Available data >>
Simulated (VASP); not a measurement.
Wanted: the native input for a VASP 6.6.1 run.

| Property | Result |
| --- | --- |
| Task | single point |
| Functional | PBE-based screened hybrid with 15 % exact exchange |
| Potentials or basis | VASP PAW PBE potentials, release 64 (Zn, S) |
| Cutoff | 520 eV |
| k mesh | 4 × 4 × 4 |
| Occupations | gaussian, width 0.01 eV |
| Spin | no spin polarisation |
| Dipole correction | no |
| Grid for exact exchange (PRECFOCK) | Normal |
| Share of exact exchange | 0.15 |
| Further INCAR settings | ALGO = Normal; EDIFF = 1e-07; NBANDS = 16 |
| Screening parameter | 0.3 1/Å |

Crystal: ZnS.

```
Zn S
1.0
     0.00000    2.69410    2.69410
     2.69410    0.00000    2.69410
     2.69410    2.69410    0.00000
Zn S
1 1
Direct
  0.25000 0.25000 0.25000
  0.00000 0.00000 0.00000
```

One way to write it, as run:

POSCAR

Work request >>
Return a word-for-word copy of the lines above from the one holding "mesh | 4 × 4 × 4 |" through the one holding "One way to write", with both of them included and nothing besides.

Response box >>
| k mesh | 4 × 4 × 4 |
| Occupations | gaussian, width 0.01 eV |
| Spin | no spin polarisation |
| Dipole correction | no |
| Grid for exact exchange (PRECFOCK) | Normal |
| Share of exact exchange | 0.15 |
| Further INCAR settings | ALGO = Normal; EDIFF = 1e-07; NBANDS = 16 |
| Screening parameter | 0.3 1/Å |

Crystal: ZnS.

```
Zn S
1.0
     0.00000    2.69410    2.69410
     2.69410    0.00000    2.69410
     2.69410    2.69410    0.00000
Zn S
1 1
Direct
  0.25000 0.25000 0.25000
  0.00000 0.00000 0.00000
```

One way to write it, as run:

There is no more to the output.